* [Data to examine]:
========================================

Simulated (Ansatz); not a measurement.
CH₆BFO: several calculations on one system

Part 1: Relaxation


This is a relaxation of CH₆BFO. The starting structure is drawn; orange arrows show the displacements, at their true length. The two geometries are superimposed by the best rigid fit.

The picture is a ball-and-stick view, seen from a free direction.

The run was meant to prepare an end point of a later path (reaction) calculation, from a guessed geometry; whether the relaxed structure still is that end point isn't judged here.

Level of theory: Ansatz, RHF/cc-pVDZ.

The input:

========================================

Copy the whole listing out exactly, so that every line matches what is above.

* [Written solution]:
Simulated (Ansatz); not a measurement.
CH₆BFO: several calculations on one system

Part 1: Relaxation


This is a relaxation of CH₆BFO. The starting structure is drawn; orange arrows show the displacements, at their true length. The two geometries are superimposed by the best rigid fit.

The picture is a ball-and-stick view, seen from a free direction.

The run was meant to prepare an end point of a later path (reaction) calculation, from a guessed geometry; whether the relaxed structure still is that end point isn't judged here.

Level of theory: Ansatz, RHF/cc-pVDZ.

The input:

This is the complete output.